--
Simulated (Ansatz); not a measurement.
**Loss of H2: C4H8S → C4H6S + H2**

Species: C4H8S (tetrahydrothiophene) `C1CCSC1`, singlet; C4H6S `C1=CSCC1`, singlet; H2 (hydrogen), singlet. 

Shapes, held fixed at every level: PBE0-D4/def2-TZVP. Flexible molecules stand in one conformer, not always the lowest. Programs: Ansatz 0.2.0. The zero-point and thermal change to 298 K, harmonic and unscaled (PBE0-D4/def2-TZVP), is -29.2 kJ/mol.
--

**Action item:** Return exactly, and only, the lines from the start of the listing through the line with "Species: C4H8S (tetrahydrothiophene)".

**Task answer:**
Simulated (Ansatz); not a measurement.
**Loss of H2: C4H8S → C4H6S + H2**

Species: C4H8S (tetrahydrothiophene) `C1CCSC1`, singlet; C4H6S `C1=CSCC1`, singlet; H2 (hydrogen), singlet. 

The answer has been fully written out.